BRIEF — Transcribe every record that appears below, exactly and in full.

EXTRACTED MATERIAL —

··········

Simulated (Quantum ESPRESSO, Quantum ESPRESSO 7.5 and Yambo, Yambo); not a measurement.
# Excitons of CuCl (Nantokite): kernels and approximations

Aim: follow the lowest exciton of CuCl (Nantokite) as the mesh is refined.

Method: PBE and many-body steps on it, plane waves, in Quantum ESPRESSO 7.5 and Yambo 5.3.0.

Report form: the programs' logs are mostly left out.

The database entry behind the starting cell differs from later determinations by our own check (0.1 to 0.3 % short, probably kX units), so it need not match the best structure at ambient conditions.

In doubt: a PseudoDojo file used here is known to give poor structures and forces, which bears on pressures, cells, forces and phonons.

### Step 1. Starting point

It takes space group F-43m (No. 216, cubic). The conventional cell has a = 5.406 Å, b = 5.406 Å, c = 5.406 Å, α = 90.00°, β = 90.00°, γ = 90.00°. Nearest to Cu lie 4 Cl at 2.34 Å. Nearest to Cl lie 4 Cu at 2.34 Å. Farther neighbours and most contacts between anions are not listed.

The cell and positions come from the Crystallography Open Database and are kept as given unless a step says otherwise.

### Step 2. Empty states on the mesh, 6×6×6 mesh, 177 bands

··········

EXERCISE SOLUTION —
Simulated (Quantum ESPRESSO, Quantum ESPRESSO 7.5 and Yambo, Yambo); not a measurement.
# Excitons of CuCl (Nantokite): kernels and approximations

Aim: follow the lowest exciton of CuCl (Nantokite) as the mesh is refined.

Method: PBE and many-body steps on it, plane waves, in Quantum ESPRESSO 7.5 and Yambo 5.3.0.

Report form: the programs' logs are mostly left out.

The database entry behind the starting cell differs from later determinations by our own check (0.1 to 0.3 % short, probably kX units), so it need not match the best structure at ambient conditions.

In doubt: a PseudoDojo file used here is known to give poor structures and forces, which bears on pressures, cells, forces and phonons.

### Step 1. Starting point

It takes space group F-43m (No. 216, cubic). The conventional cell has a = 5.406 Å, b = 5.406 Å, c = 5.406 Å, α = 90.00°, β = 90.00°, γ = 90.00°. Nearest to Cu lie 4 Cl at 2.34 Å. Nearest to Cl lie 4 Cu at 2.34 Å. Farther neighbours and most contacts between anions are not listed.

The cell and positions come from the Crystallography Open Database and are kept as given unless a step says otherwise.

### Step 2. Empty states on the mesh, 6×6×6 mesh, 177 bands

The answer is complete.